= = = =
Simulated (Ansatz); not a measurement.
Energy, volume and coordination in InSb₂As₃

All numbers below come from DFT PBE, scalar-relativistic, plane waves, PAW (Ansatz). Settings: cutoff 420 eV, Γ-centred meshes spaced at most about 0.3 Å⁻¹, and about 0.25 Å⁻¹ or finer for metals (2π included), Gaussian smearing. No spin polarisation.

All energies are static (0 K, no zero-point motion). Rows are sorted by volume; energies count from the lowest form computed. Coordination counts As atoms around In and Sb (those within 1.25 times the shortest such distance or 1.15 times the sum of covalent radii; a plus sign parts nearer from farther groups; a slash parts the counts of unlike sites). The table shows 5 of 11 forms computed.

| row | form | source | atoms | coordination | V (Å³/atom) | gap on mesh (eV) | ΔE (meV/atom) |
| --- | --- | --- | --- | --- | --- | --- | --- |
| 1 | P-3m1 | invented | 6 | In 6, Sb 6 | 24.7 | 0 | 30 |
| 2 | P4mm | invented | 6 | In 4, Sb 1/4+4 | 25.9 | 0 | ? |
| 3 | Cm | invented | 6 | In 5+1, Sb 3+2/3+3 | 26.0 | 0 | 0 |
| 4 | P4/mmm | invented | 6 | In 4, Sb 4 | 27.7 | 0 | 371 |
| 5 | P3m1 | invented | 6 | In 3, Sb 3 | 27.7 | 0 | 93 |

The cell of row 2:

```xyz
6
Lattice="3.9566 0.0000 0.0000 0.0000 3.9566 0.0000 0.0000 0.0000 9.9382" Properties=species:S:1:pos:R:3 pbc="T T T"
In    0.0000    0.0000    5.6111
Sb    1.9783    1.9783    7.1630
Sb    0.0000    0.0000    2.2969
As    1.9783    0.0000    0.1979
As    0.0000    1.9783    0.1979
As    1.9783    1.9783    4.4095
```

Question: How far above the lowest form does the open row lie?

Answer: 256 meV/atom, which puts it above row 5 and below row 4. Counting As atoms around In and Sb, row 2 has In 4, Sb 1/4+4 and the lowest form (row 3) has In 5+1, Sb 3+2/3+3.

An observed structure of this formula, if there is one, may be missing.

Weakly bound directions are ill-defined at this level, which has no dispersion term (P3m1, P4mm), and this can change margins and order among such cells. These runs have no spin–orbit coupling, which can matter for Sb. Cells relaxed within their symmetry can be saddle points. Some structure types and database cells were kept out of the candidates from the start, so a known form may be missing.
= = = =

Please copy only these lines, exactly: the first line of the records through the line containing "All numbers below", ends included.

Simulated (Ansatz); not a measurement.
Energy, volume and coordination in InSb₂As₃

All numbers below come from DFT PBE, scalar-relativistic, plane waves, PAW (Ansatz). Settings: cutoff 420 eV, Γ-centred meshes spaced at most about 0.3 Å⁻¹, and about 0.25 Å⁻¹ or finer for metals (2π included), Gaussian smearing. No spin polarisation.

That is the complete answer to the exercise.